■ ■ ■ ■

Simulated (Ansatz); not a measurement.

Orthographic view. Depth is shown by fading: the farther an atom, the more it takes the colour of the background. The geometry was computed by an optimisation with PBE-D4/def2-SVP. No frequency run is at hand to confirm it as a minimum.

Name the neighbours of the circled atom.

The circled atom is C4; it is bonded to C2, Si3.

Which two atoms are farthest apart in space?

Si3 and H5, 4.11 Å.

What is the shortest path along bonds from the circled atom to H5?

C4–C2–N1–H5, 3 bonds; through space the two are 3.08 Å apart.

■ ■ ■ ■

• **Required action**:
Your job here is to copy the entries above exactly.

• **Written response**:
Simulated (Ansatz); not a measurement.

Orthographic view. Depth is shown by fading: the farther an atom, the more it takes the colour of the background. The geometry was computed by an optimisation with PBE-D4/def2-SVP. No frequency run is at hand to confirm it as a minimum.

Name the neighbours of the circled atom.

The circled atom is C4; it is bonded to C2, Si3.

Which two atoms are farthest apart in space?

Si3 and H5, 4.11 Å.

What is the shortest path along bonds from the circled atom to H5?

C4–C2–N1–H5, 3 bonds; through space the two are 3.08 Å apart.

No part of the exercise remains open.